Work task: Each entry needs to be reproduced exactly as it is.

Data for review:
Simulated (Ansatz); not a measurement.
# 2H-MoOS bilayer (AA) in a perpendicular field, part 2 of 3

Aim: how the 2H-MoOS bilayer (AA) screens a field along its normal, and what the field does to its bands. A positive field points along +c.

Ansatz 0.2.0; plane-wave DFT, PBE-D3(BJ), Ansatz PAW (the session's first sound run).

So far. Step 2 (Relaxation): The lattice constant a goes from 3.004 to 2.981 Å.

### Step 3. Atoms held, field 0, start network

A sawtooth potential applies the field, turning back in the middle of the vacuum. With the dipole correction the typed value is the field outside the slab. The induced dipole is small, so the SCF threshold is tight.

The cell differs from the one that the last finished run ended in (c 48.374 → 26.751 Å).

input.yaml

Task output:
Simulated (Ansatz); not a measurement.
# 2H-MoOS bilayer (AA) in a perpendicular field, part 2 of 3

Aim: how the 2H-MoOS bilayer (AA) screens a field along its normal, and what the field does to its bands. A positive field points along +c.

Ansatz 0.2.0; plane-wave DFT, PBE-D3(BJ), Ansatz PAW (the session's first sound run).

So far. Step 2 (Relaxation): The lattice constant a goes from 3.004 to 2.981 Å.

### Step 3. Atoms held, field 0, start network

A sawtooth potential applies the field, turning back in the middle of the vacuum. With the dipole correction the typed value is the field outside the slab. The induced dipole is small, so the SCF threshold is tight.

The cell differs from the one that the last finished run ended in (c 48.374 → 26.751 Å).

input.yaml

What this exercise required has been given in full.